*WORK TASK*:
After the line containing "BaSrGdNbO₆: photoelectron survey", write nothing more; before it, reproduce every line of the material below exactly, starting with the first.

*DATA PROVIDED*:
_ _ _
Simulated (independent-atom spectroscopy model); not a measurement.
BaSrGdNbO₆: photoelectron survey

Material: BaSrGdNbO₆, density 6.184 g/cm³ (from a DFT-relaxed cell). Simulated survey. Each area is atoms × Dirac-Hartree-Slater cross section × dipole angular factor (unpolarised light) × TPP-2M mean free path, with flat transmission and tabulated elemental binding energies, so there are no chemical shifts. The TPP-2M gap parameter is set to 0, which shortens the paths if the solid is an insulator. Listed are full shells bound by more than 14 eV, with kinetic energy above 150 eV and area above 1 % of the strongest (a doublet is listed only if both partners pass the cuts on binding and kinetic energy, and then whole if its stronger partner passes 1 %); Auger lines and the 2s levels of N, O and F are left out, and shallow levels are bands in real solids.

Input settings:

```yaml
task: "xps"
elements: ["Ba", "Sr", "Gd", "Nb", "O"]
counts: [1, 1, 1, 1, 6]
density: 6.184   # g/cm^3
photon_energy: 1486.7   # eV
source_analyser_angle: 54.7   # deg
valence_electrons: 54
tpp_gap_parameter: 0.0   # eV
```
_ _ _

*PROBLEM SOLUTION*:
Simulated (independent-atom spectroscopy model); not a measurement.
BaSrGdNbO₆: photoelectron survey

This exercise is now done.